### [BRIEF]
From the first line onward, reproduce the records exactly; the final line to include is the one holding "Problem. What does".

### [INFORMATION GIVEN]
*** Block opens ***
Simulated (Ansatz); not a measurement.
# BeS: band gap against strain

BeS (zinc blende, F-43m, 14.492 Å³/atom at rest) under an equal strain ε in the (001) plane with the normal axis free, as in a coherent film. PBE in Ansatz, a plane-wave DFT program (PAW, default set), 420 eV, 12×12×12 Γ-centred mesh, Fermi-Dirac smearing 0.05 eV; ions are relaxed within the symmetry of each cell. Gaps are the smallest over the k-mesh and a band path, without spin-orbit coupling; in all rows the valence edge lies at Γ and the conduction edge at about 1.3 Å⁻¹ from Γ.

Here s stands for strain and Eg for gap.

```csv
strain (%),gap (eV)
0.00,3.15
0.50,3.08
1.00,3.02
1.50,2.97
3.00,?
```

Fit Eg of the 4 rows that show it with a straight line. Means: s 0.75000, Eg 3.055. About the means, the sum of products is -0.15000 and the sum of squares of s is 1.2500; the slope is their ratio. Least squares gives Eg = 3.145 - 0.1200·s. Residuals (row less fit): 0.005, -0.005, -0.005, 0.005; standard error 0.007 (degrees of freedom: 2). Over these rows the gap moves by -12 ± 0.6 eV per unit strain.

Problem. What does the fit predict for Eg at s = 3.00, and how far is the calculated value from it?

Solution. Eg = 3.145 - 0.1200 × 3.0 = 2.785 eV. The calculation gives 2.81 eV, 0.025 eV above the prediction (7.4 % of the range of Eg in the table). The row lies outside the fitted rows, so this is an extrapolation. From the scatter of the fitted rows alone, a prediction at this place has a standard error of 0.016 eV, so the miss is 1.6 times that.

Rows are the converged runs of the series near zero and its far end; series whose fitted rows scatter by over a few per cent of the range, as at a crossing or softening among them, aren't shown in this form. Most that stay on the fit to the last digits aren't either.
*** Block closes ***

### [WRITTEN ANSWER]
Simulated (Ansatz); not a measurement.
# BeS: band gap against strain

BeS (zinc blende, F-43m, 14.492 Å³/atom at rest) under an equal strain ε in the (001) plane with the normal axis free, as in a coherent film. PBE in Ansatz, a plane-wave DFT program (PAW, default set), 420 eV, 12×12×12 Γ-centred mesh, Fermi-Dirac smearing 0.05 eV; ions are relaxed within the symmetry of each cell. Gaps are the smallest over the k-mesh and a band path, without spin-orbit coupling; in all rows the valence edge lies at Γ and the conduction edge at about 1.3 Å⁻¹ from Γ.

Here s stands for strain and Eg for gap.

```csv
strain (%),gap (eV)
0.00,3.15
0.50,3.08
1.00,3.02
1.50,2.97
3.00,?
```

Fit Eg of the 4 rows that show it with a straight line. Means: s 0.75000, Eg 3.055. About the means, the sum of products is -0.15000 and the sum of squares of s is 1.2500; the slope is their ratio. Least squares gives Eg = 3.145 - 0.1200·s. Residuals (row less fit): 0.005, -0.005, -0.005, 0.005; standard error 0.007 (degrees of freedom: 2). Over these rows the gap moves by -12 ± 0.6 eV per unit strain.

Problem. What does the fit predict for Eg at s = 3.00, and how far is the calculated value from it?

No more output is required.